(ASSIGNMENT): Reproduce the entries exactly as they appear below.

_ _ _

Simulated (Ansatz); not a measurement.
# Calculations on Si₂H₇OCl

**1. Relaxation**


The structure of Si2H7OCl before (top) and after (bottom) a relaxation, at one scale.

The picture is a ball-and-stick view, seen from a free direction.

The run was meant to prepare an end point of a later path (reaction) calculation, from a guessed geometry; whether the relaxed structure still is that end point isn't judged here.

_ _ _

(ANSWER SECTION):
Simulated (Ansatz); not a measurement.
# Calculations on Si₂H₇OCl

**1. Relaxation**


The structure of Si2H7OCl before (top) and after (bottom) a relaxation, at one scale.

The picture is a ball-and-stick view, seen from a free direction.

The run was meant to prepare an end point of a later path (reaction) calculation, from a guessed geometry; whether the relaxed structure still is that end point isn't judged here.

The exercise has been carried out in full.